REQUIRED ACTION: Copy out every entry, keeping each character the same.

EXTRACTED MATERIAL:
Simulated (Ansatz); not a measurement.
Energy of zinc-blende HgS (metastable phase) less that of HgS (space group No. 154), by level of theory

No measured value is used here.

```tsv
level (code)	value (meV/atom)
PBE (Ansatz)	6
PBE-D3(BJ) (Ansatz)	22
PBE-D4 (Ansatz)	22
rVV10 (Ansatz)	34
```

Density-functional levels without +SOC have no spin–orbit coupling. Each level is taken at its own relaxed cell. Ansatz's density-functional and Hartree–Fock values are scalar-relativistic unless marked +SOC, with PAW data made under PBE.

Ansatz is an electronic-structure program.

REPLY:
Simulated (Ansatz); not a measurement.
Energy of zinc-blende HgS (metastable phase) less that of HgS (space group No. 154), by level of theory

No measured value is used here.

```tsv
level (code)	value (meV/atom)
PBE (Ansatz)	6
PBE-D3(BJ) (Ansatz)	22
PBE-D4 (Ansatz)	22
rVV10 (Ansatz)	34
```

Density-functional levels without +SOC have no spin–orbit coupling. Each level is taken at its own relaxed cell. Ansatz's density-functional and Hartree–Fock values are scalar-relativistic unless marked +SOC, with PAW data made under PBE.

Ansatz is an electronic-structure program.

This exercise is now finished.